» **Information given**:
**********
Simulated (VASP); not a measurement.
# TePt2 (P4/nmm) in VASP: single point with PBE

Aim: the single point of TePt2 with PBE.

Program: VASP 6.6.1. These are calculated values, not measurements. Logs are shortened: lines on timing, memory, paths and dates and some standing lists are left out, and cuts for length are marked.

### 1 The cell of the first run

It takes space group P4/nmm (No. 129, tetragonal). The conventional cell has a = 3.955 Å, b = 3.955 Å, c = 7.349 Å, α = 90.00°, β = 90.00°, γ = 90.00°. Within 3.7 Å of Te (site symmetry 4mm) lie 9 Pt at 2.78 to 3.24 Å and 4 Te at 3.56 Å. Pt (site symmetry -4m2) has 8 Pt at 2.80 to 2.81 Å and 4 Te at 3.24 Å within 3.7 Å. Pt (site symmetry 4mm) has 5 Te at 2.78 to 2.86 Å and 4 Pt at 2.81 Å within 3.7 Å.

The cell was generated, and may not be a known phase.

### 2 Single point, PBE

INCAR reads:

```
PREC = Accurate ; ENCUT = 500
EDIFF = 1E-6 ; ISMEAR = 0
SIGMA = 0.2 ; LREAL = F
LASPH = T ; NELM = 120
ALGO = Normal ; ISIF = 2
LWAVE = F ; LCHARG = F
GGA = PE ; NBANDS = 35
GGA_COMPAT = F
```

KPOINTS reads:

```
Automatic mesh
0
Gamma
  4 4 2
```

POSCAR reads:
**********

» **Exercise**:
Return only the lines between the one holding "Aim: the single point of TePt2 with PBE." and the one holding "### 1 The cell of the first run", inclusive, exactly as they appear above.

» **Expected answer**:
Aim: the single point of TePt2 with PBE.

Program: VASP 6.6.1. These are calculated values, not measurements. Logs are shortened: lines on timing, memory, paths and dates and some standing lists are left out, and cuts for length are marked.

### 1 The cell of the first run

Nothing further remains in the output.